→ Information shown
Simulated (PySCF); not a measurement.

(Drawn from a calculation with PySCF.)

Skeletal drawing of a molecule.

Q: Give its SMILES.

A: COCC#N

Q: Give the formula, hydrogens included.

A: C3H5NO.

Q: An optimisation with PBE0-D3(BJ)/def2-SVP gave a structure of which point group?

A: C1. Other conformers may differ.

→ Exercise
Stop after the line containing "Q: An optimisation": print exactly the lines from the start of the entries above up to it, that line included.

→ Written answer
Simulated (PySCF); not a measurement.

(Drawn from a calculation with PySCF.)

Skeletal drawing of a molecule.

Q: Give its SMILES.

A: COCC#N

Q: Give the formula, hydrogens included.

A: C3H5NO.

Q: An optimisation with PBE0-D3(BJ)/def2-SVP gave a structure of which point group?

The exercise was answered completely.